▸ EXTRACTED DATA
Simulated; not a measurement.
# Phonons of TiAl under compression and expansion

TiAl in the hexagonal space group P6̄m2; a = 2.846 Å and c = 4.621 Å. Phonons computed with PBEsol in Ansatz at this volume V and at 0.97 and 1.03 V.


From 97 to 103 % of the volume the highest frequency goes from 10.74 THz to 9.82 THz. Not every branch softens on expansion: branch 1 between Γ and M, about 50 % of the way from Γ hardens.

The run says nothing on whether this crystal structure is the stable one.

▸ WORK ITEM
If a line comes after the one containing "From 97 to 103", leave it out; set down every line of the data before it, and that line itself, exactly.

▸ RESULT
Simulated; not a measurement.
# Phonons of TiAl under compression and expansion

TiAl in the hexagonal space group P6̄m2; a = 2.846 Å and c = 4.621 Å. Phonons computed with PBEsol in Ansatz at this volume V and at 0.97 and 1.03 V.


From 97 to 103 % of the volume the highest frequency goes from 10.74 THz to 9.82 THz. Not every branch softens on expansion: branch 1 between Γ and M, about 50 % of the way from Γ hardens.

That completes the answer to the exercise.